Work item: An exact copy of the whole listing is required.

Records shown:
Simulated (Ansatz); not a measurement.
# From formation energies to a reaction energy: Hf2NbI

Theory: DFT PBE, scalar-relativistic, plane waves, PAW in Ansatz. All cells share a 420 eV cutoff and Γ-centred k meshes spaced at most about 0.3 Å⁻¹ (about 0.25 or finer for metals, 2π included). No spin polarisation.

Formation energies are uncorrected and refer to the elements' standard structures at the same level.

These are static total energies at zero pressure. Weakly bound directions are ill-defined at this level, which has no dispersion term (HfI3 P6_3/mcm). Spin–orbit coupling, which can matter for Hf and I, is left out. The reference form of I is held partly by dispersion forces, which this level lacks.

Task answer:
Simulated (Ansatz); not a measurement.
# From formation energies to a reaction energy: Hf2NbI

Theory: DFT PBE, scalar-relativistic, plane waves, PAW in Ansatz. All cells share a 420 eV cutoff and Γ-centred k meshes spaced at most about 0.3 Å⁻¹ (about 0.25 or finer for metals, 2π included). No spin polarisation.

Formation energies are uncorrected and refer to the elements' standard structures at the same level.

These are static total energies at zero pressure. Weakly bound directions are ill-defined at this level, which has no dispersion term (HfI3 P6_3/mcm). Spin–orbit coupling, which can matter for Hf and I, is left out. The reference form of I is held partly by dispersion forces, which this level lacks.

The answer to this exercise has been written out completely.